Give back exactly the stretch of data below from the line holding "23.07 | 0.06 |" through the line holding "21.56 | -0.04 |", both ends included, and leave the remaining lines out.

(Data under study)

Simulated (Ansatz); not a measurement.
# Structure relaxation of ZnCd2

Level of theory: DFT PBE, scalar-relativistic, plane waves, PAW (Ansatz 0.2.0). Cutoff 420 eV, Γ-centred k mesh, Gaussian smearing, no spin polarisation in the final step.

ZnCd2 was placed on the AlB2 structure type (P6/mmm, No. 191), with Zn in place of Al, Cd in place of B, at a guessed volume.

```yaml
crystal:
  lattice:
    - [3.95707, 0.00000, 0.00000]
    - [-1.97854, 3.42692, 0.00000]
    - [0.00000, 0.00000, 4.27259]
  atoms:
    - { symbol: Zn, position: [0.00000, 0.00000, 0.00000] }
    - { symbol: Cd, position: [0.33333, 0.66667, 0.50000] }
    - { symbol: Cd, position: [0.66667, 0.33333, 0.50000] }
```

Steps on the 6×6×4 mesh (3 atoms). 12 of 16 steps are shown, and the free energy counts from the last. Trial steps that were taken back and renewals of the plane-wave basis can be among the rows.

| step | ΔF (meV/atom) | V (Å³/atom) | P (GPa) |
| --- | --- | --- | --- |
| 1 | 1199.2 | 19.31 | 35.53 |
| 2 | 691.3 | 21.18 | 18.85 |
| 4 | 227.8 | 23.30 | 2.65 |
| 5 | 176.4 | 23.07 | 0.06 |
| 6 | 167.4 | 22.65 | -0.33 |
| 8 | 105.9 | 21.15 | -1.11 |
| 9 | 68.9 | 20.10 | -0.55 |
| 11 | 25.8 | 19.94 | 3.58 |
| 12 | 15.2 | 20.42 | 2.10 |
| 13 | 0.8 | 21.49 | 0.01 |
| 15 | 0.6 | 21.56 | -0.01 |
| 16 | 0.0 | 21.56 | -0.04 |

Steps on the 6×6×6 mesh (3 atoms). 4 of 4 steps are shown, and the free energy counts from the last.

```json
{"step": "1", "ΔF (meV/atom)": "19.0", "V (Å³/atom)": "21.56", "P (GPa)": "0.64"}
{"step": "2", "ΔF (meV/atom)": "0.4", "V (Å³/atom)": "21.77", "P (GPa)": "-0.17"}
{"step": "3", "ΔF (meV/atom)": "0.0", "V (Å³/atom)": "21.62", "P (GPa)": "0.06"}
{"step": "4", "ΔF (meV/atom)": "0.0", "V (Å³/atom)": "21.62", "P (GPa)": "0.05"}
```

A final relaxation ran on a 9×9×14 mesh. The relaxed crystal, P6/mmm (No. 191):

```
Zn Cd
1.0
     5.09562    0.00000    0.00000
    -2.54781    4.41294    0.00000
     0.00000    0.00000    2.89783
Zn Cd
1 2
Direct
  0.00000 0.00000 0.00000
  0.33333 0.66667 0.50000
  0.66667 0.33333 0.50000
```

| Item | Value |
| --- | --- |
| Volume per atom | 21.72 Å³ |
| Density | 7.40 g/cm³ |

(End Data under study)

** Exercise output **
| 5 | 176.4 | 23.07 | 0.06 |
| 6 | 167.4 | 22.65 | -0.33 |
| 8 | 105.9 | 21.15 | -1.11 |
| 9 | 68.9 | 20.10 | -0.55 |
| 11 | 25.8 | 19.94 | 3.58 |
| 12 | 15.2 | 20.42 | 2.10 |
| 13 | 0.8 | 21.49 | 0.01 |
| 15 | 0.6 | 21.56 | -0.01 |
| 16 | 0.0 | 21.56 | -0.04 |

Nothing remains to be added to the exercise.